Information provided |
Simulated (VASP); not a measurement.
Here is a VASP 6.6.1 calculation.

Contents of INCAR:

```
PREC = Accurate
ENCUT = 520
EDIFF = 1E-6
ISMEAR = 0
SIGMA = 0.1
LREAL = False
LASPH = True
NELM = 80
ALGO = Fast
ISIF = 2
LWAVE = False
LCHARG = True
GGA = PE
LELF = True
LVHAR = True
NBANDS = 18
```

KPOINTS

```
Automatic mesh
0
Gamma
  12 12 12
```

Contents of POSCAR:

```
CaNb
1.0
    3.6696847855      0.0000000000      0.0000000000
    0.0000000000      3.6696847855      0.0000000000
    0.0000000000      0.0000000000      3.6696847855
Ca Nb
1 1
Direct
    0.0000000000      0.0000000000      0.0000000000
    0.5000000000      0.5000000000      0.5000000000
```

Assigned task |
Please write out the whole listing exactly as given.

Response |
Simulated (VASP); not a measurement.
Here is a VASP 6.6.1 calculation.

Contents of INCAR:

```
PREC = Accurate
ENCUT = 520
EDIFF = 1E-6
ISMEAR = 0
SIGMA = 0.1
LREAL = False
LASPH = True
NELM = 80
ALGO = Fast
ISIF = 2
LWAVE = False
LCHARG = True
GGA = PE
LELF = True
LVHAR = True
NBANDS = 18
```

KPOINTS

```
Automatic mesh
0
Gamma
  12 12 12
```

Contents of POSCAR:

```
CaNb
1.0
    3.6696847855      0.0000000000      0.0000000000
    0.0000000000      3.6696847855      0.0000000000
    0.0000000000      0.0000000000      3.6696847855
Ca Nb
1 1
Direct
    0.0000000000      0.0000000000      0.0000000000
    0.5000000000      0.5000000000      0.5000000000
```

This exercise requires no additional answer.